# # # #

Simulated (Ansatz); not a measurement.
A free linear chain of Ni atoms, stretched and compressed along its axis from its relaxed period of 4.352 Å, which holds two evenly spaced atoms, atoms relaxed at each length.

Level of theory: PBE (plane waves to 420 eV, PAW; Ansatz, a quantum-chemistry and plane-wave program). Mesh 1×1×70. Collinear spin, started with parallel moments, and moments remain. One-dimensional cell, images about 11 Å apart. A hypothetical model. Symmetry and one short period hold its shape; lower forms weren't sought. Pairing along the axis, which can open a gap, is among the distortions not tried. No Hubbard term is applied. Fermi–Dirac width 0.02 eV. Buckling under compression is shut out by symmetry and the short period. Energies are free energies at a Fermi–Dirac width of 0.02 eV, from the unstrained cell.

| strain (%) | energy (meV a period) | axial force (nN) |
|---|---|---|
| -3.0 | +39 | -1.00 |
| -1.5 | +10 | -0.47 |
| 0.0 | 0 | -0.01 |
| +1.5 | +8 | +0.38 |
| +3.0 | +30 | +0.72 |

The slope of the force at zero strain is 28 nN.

# # # #

## Assigned task
Copy out all of the records shown above exactly.

## Written answer
Simulated (Ansatz); not a measurement.
A free linear chain of Ni atoms, stretched and compressed along its axis from its relaxed period of 4.352 Å, which holds two evenly spaced atoms, atoms relaxed at each length.

Level of theory: PBE (plane waves to 420 eV, PAW; Ansatz, a quantum-chemistry and plane-wave program). Mesh 1×1×70. Collinear spin, started with parallel moments, and moments remain. One-dimensional cell, images about 11 Å apart. A hypothetical model. Symmetry and one short period hold its shape; lower forms weren't sought. Pairing along the axis, which can open a gap, is among the distortions not tried. No Hubbard term is applied. Fermi–Dirac width 0.02 eV. Buckling under compression is shut out by symmetry and the short period. Energies are free energies at a Fermi–Dirac width of 0.02 eV, from the unstrained cell.

| strain (%) | energy (meV a period) | axial force (nN) |
|---|---|---|
| -3.0 | +39 | -1.00 |
| -1.5 | +10 | -0.47 |
| 0.0 | 0 | -0.01 |
| +1.5 | +8 | +0.38 |
| +3.0 | +30 | +0.72 |

The slope of the force at zero strain is 28 nN.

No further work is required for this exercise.